Data listing below:

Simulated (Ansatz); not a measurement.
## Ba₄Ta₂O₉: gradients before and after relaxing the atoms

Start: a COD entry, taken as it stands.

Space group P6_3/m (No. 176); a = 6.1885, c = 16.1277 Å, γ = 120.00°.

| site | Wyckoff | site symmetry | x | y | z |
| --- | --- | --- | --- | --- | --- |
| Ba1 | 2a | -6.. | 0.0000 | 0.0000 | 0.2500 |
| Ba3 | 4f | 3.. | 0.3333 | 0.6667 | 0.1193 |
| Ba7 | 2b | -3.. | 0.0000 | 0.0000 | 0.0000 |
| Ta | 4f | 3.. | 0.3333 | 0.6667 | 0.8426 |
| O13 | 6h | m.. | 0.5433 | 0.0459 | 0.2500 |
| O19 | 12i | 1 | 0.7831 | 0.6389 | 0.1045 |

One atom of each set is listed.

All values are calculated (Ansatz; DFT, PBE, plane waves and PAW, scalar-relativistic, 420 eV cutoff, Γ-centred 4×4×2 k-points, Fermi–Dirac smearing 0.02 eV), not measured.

End of Data listing.

Quote only the stretch of lines that starts the data above and ends with the line containing "0.0459 | 0.2500 |", both included.

Worked solution:
Simulated (Ansatz); not a measurement.
## Ba₄Ta₂O₉: gradients before and after relaxing the atoms

Start: a COD entry, taken as it stands.

Space group P6_3/m (No. 176); a = 6.1885, c = 16.1277 Å, γ = 120.00°.

| site | Wyckoff | site symmetry | x | y | z |
| --- | --- | --- | --- | --- | --- |
| Ba1 | 2a | -6.. | 0.0000 | 0.0000 | 0.2500 |
| Ba3 | 4f | 3.. | 0.3333 | 0.6667 | 0.1193 |
| Ba7 | 2b | -3.. | 0.0000 | 0.0000 | 0.0000 |
| Ta | 4f | 3.. | 0.3333 | 0.6667 | 0.8426 |
| O13 | 6h | m.. | 0.5433 | 0.0459 | 0.2500 |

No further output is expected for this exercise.